################

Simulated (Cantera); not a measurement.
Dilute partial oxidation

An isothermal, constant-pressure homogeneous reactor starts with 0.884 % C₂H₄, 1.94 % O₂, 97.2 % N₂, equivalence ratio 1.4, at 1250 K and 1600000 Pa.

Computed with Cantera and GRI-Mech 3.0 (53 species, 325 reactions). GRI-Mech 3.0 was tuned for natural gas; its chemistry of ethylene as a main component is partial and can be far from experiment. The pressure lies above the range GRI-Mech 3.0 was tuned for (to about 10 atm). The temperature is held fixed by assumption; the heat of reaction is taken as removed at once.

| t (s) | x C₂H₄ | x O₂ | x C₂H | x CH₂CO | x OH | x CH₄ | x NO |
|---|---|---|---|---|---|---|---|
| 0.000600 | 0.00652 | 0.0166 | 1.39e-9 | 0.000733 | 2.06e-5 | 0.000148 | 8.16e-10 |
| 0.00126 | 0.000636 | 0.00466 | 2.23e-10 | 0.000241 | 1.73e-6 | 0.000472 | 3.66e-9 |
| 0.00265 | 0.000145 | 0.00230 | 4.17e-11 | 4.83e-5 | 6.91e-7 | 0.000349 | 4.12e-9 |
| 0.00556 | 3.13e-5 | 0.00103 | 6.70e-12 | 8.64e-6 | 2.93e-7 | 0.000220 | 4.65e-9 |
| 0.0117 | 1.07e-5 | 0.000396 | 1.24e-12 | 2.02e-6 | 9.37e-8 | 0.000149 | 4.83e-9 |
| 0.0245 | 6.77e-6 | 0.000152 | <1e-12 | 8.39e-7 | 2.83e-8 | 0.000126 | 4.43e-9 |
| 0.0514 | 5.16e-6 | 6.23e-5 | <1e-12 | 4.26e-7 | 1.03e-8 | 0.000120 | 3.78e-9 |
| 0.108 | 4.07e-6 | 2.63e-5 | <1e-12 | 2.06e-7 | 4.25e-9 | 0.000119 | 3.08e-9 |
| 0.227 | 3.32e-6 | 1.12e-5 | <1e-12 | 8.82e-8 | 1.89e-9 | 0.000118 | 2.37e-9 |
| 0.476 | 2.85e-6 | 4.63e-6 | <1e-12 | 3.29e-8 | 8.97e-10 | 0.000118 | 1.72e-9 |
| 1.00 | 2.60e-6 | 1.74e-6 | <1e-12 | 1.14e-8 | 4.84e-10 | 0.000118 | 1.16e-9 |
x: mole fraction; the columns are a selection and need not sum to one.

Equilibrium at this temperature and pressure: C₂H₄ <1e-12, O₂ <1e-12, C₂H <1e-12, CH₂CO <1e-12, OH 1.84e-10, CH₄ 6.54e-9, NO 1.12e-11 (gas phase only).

################

== Work request ==
Above are the records; copy exactly the lines from the line with "Computed with Cantera" through the line with "0.000126 | 4.43e-9 |", both included.

== Result ==
Computed with Cantera and GRI-Mech 3.0 (53 species, 325 reactions). GRI-Mech 3.0 was tuned for natural gas; its chemistry of ethylene as a main component is partial and can be far from experiment. The pressure lies above the range GRI-Mech 3.0 was tuned for (to about 10 atm). The temperature is held fixed by assumption; the heat of reaction is taken as removed at once.

| t (s) | x C₂H₄ | x O₂ | x C₂H | x CH₂CO | x OH | x CH₄ | x NO |
|---|---|---|---|---|---|---|---|
| 0.000600 | 0.00652 | 0.0166 | 1.39e-9 | 0.000733 | 2.06e-5 | 0.000148 | 8.16e-10 |
| 0.00126 | 0.000636 | 0.00466 | 2.23e-10 | 0.000241 | 1.73e-6 | 0.000472 | 3.66e-9 |
| 0.00265 | 0.000145 | 0.00230 | 4.17e-11 | 4.83e-5 | 6.91e-7 | 0.000349 | 4.12e-9 |
| 0.00556 | 3.13e-5 | 0.00103 | 6.70e-12 | 8.64e-6 | 2.93e-7 | 0.000220 | 4.65e-9 |
| 0.0117 | 1.07e-5 | 0.000396 | 1.24e-12 | 2.02e-6 | 9.37e-8 | 0.000149 | 4.83e-9 |
| 0.0245 | 6.77e-6 | 0.000152 | <1e-12 | 8.39e-7 | 2.83e-8 | 0.000126 | 4.43e-9 |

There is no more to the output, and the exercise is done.